= = =

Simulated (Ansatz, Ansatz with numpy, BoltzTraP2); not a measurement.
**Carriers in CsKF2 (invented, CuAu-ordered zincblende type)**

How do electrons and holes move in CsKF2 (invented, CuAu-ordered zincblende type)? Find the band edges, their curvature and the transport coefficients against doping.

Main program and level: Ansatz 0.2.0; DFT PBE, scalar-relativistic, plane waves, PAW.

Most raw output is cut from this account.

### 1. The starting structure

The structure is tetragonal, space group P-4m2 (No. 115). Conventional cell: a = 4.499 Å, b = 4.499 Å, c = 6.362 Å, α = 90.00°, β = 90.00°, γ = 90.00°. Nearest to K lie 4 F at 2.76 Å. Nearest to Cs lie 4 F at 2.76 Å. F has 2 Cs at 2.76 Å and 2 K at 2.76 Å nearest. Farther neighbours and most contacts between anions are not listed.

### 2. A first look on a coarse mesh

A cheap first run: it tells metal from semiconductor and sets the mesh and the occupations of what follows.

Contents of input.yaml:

= = =

**WORK REQUEST**
Starting with the line that holds "How do electrons" and ending with the line that holds "### 1. The starting structure", retype every line in the data above exactly, and nothing else.

**PROBLEM SOLUTION**
How do electrons and holes move in CsKF2 (invented, CuAu-ordered zincblende type)? Find the band edges, their curvature and the transport coefficients against doping.

Main program and level: Ansatz 0.2.0; DFT PBE, scalar-relativistic, plane waves, PAW.

Most raw output is cut from this account.

### 1. The starting structure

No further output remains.